## EXERCISE
Once the line containing "The cell is a database's computed one." has been printed, stop; print every line before it exactly, starting at the top of the material below.

===============
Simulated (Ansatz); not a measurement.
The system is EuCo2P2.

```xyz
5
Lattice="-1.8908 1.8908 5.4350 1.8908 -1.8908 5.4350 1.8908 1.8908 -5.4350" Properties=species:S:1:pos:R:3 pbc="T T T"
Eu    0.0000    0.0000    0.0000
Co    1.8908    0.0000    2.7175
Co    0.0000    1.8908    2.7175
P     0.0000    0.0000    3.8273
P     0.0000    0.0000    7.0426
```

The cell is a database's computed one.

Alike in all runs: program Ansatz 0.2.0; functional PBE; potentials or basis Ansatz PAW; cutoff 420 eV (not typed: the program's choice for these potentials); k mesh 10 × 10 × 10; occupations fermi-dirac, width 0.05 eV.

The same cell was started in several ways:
===============

## TASK RESULT
Simulated (Ansatz); not a measurement.
The system is EuCo2P2.

```xyz
5
Lattice="-1.8908 1.8908 5.4350 1.8908 -1.8908 5.4350 1.8908 1.8908 -5.4350" Properties=species:S:1:pos:R:3 pbc="T T T"
Eu    0.0000    0.0000    0.0000
Co    1.8908    0.0000    2.7175
Co    0.0000    1.8908    2.7175
P     0.0000    0.0000    3.8273
P     0.0000    0.0000    7.0426
```

The cell is a database's computed one.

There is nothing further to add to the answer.